[Exercise] Use the entries below and reproduce exactly the lines from the one containing "Problem. And the conduction-band minimum?" down to the one containing "Solution. at A (k = 0.000, 0.000, 0.500).", both of them included.

[Exercise data]
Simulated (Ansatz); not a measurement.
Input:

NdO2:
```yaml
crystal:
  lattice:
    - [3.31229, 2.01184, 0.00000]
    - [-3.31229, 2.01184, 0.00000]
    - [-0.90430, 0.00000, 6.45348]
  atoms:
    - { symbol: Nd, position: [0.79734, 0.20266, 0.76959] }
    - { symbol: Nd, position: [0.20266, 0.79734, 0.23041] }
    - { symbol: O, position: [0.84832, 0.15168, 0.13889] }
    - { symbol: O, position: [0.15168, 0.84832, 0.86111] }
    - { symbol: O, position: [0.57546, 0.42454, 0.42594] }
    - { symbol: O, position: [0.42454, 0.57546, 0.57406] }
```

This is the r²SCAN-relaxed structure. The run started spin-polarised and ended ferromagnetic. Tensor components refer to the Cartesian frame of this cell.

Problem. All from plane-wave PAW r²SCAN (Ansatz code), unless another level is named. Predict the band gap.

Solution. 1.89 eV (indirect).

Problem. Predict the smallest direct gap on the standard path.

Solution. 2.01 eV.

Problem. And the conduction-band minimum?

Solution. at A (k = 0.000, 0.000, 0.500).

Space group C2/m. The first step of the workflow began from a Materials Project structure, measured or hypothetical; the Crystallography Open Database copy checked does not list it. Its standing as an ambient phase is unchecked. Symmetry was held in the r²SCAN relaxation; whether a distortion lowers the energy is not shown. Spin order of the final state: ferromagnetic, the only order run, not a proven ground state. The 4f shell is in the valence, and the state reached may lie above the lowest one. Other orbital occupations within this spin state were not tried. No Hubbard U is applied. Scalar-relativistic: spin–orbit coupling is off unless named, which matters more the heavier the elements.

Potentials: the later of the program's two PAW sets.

[Written answer]
Problem. And the conduction-band minimum?

Solution. at A (k = 0.000, 0.000, 0.500).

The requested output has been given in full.